◇ ◇ ◇ ◇
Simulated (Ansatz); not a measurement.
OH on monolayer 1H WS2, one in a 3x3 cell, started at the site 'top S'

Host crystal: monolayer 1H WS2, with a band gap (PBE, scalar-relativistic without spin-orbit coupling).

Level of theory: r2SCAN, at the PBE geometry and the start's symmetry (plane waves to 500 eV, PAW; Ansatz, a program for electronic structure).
◇ ◇ ◇ ◇

WORK REQUEST: Please copy all of the data above exactly.

EXERCISE ANSWER:
Simulated (Ansatz); not a measurement.
OH on monolayer 1H WS2, one in a 3x3 cell, started at the site 'top S'

Host crystal: monolayer 1H WS2, with a band gap (PBE, scalar-relativistic without spin-orbit coupling).

Level of theory: r2SCAN, at the PBE geometry and the start's symmetry (plane waves to 500 eV, PAW; Ansatz, a program for electronic structure).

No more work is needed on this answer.